_WORK REQUEST_.
Give the records back in full, exactly as they read.

_STUDY MATERIAL_.
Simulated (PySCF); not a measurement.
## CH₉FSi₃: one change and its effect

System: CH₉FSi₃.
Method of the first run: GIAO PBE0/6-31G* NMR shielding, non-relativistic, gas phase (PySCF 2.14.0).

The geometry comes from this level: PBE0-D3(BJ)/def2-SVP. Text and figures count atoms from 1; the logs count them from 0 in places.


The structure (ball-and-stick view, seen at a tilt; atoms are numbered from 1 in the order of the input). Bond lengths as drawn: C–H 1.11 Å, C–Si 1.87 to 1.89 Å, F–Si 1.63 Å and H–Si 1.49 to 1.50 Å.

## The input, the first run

_TASK ANSWER_.
Simulated (PySCF); not a measurement.
## CH₉FSi₃: one change and its effect

System: CH₉FSi₃.
Method of the first run: GIAO PBE0/6-31G* NMR shielding, non-relativistic, gas phase (PySCF 2.14.0).

The geometry comes from this level: PBE0-D3(BJ)/def2-SVP. Text and figures count atoms from 1; the logs count them from 0 in places.


The structure (ball-and-stick view, seen at a tilt; atoms are numbered from 1 in the order of the input). Bond lengths as drawn: C–H 1.11 Å, C–Si 1.87 to 1.89 Å, F–Si 1.63 Å and H–Si 1.49 to 1.50 Å.

## The input, the first run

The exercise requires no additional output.